◆ WORK INSTRUCTION
Exactly retype the lines of the material from its first line to the line with "# Screening candidate structures of RbBH4", including both.

▼

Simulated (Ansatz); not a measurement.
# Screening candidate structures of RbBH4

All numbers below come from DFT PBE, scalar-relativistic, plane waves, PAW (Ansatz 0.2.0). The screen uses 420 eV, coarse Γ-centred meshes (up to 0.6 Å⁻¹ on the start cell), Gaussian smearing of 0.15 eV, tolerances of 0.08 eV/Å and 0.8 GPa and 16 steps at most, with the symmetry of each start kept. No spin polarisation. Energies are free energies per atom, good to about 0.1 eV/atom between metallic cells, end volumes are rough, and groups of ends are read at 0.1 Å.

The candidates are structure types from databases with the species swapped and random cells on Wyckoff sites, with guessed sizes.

▲

◆ RESPONSE
Simulated (Ansatz); not a measurement.
# Screening candidate structures of RbBH4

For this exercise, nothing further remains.